**Assignment:**
Print every line of the records below exactly as it reads.

**Material shown:**
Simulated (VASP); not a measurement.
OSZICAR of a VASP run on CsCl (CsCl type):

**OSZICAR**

**Written response:**
Simulated (VASP); not a measurement.
OSZICAR of a VASP run on CsCl (CsCl type):

**OSZICAR**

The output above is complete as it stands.